- _EXTRACTED INFORMATION_
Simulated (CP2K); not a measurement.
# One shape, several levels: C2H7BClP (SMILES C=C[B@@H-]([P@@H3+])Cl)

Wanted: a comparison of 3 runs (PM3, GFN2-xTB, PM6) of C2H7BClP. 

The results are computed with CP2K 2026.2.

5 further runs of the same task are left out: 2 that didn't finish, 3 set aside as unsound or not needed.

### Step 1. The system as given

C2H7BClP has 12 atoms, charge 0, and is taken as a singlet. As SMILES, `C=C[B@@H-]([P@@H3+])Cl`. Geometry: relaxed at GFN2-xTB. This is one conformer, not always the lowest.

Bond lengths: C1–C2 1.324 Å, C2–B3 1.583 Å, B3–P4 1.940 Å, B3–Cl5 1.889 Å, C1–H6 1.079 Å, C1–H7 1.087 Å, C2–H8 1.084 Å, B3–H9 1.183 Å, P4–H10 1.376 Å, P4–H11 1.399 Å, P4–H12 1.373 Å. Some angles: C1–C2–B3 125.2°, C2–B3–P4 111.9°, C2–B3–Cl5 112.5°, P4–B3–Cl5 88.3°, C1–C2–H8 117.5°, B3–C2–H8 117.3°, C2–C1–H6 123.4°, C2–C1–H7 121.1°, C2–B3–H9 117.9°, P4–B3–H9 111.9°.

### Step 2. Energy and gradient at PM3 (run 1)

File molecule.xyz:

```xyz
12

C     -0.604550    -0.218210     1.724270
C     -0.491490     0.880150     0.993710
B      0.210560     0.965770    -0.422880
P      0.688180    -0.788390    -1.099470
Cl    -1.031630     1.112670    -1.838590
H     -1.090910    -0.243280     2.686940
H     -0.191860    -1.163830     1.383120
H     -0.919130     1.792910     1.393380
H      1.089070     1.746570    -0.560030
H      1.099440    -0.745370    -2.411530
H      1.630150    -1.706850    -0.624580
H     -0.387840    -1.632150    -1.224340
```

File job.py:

- _EXERCISE_
Repeat word for word the lines above that run from the line containing "5 further runs" through the line containing "### Step 2.", both ends included, and nothing else.

- _WRITTEN RESPONSE_
5 further runs of the same task are left out: 2 that didn't finish, 3 set aside as unsound or not needed.

### Step 1. The system as given

C2H7BClP has 12 atoms, charge 0, and is taken as a singlet. As SMILES, `C=C[B@@H-]([P@@H3+])Cl`. Geometry: relaxed at GFN2-xTB. This is one conformer, not always the lowest.

Bond lengths: C1–C2 1.324 Å, C2–B3 1.583 Å, B3–P4 1.940 Å, B3–Cl5 1.889 Å, C1–H6 1.079 Å, C1–H7 1.087 Å, C2–H8 1.084 Å, B3–H9 1.183 Å, P4–H10 1.376 Å, P4–H11 1.399 Å, P4–H12 1.373 Å. Some angles: C1–C2–B3 125.2°, C2–B3–P4 111.9°, C2–B3–Cl5 112.5°, P4–B3–Cl5 88.3°, C1–C2–H8 117.5°, B3–C2–H8 117.3°, C2–C1–H6 123.4°, C2–C1–H7 121.1°, C2–B3–H9 117.9°, P4–B3–H9 111.9°.

### Step 2. Energy and gradient at PM3 (run 1)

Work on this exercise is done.